Input data:
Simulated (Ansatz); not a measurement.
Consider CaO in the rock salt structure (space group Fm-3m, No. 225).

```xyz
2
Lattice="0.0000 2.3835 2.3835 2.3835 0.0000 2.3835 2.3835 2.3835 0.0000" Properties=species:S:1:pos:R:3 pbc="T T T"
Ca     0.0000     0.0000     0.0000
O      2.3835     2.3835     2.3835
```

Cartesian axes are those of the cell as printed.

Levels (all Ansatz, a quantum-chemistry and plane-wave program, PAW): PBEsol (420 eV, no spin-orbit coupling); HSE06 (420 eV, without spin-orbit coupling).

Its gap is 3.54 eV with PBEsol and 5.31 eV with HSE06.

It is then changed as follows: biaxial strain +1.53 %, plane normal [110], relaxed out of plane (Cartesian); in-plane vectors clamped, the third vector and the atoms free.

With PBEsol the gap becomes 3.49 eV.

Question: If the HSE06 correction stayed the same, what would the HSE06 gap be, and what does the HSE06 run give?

Requirement: Every line above from the line with "Cartesian axes are" to the line with "With PBEsol the gap becomes 3.49 eV." is wanted, ends included; write them out exactly and add no other line.

Written solution:
Cartesian axes are those of the cell as printed.

Levels (all Ansatz, a quantum-chemistry and plane-wave program, PAW): PBEsol (420 eV, no spin-orbit coupling); HSE06 (420 eV, without spin-orbit coupling).

Its gap is 3.54 eV with PBEsol and 5.31 eV with HSE06.

It is then changed as follows: biaxial strain +1.53 %, plane normal [110], relaxed out of plane (Cartesian); in-plane vectors clamped, the third vector and the atoms free.

With PBEsol the gap becomes 3.49 eV.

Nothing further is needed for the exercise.